▶ Data under study
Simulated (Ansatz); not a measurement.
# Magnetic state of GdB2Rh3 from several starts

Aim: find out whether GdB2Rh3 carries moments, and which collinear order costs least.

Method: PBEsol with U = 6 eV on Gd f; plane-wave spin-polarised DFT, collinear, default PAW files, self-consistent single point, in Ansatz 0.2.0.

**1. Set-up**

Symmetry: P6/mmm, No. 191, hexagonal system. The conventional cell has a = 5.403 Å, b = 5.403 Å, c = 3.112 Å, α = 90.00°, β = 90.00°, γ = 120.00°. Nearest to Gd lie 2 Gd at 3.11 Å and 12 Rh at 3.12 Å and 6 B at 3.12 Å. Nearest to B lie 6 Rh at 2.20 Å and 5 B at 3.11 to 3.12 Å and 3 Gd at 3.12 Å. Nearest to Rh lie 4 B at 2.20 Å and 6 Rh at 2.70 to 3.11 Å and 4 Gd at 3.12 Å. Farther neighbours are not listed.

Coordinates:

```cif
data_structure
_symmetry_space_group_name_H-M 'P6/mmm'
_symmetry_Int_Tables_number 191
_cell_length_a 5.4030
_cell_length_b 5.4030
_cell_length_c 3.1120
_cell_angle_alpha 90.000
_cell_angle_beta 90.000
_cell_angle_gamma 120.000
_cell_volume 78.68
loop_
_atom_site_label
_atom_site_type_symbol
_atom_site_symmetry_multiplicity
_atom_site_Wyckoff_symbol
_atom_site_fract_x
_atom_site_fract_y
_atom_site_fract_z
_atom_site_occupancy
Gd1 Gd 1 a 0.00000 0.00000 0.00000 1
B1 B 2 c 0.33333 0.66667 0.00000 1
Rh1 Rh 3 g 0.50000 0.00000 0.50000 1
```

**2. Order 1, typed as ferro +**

▶ Work order
Restate word for word the lines above, beginning at the first one and ending at the line that carries "Aim: find out".

▶ Exercise answer
Simulated (Ansatz); not a measurement.
# Magnetic state of GdB2Rh3 from several starts

Aim: find out whether GdB2Rh3 carries moments, and which collinear order costs least.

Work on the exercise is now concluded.